_____

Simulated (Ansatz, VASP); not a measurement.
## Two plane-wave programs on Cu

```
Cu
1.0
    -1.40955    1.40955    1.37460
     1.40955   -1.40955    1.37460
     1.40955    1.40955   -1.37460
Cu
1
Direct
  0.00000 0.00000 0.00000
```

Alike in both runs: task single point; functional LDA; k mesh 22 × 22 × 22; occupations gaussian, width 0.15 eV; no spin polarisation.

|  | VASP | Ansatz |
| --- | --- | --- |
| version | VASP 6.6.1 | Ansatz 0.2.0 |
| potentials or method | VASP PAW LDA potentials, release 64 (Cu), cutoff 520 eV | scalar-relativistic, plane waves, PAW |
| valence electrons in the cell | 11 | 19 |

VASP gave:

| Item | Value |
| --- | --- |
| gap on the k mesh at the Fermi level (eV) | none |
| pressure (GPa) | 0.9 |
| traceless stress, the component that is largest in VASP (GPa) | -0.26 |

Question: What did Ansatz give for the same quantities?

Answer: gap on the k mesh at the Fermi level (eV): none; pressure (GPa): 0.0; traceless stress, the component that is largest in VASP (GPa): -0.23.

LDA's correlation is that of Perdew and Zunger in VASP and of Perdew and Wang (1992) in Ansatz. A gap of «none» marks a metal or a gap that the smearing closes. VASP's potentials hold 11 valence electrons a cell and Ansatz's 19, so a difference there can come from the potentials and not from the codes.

_____

◆ **EXERCISE**
Taking the records from the top, repeat each line exactly until you have repeated the line that contains "Answer: gap on".

◆ **EXERCISE OUTPUT**
Simulated (Ansatz, VASP); not a measurement.
## Two plane-wave programs on Cu

```
Cu
1.0
    -1.40955    1.40955    1.37460
     1.40955   -1.40955    1.37460
     1.40955    1.40955   -1.37460
Cu
1
Direct
  0.00000 0.00000 0.00000
```

Alike in both runs: task single point; functional LDA; k mesh 22 × 22 × 22; occupations gaussian, width 0.15 eV; no spin polarisation.

|  | VASP | Ansatz |
| --- | --- | --- |
| version | VASP 6.6.1 | Ansatz 0.2.0 |
| potentials or method | VASP PAW LDA potentials, release 64 (Cu), cutoff 520 eV | scalar-relativistic, plane waves, PAW |
| valence electrons in the cell | 11 | 19 |

VASP gave:

| Item | Value |
| --- | --- |
| gap on the k mesh at the Fermi level (eV) | none |
| pressure (GPa) | 0.9 |
| traceless stress, the component that is largest in VASP (GPa) | -0.26 |

Question: What did Ansatz give for the same quantities?

Answer: gap on the k mesh at the Fermi level (eV): none; pressure (GPa): 0.0; traceless stress, the component that is largest in VASP (GPa): -0.23.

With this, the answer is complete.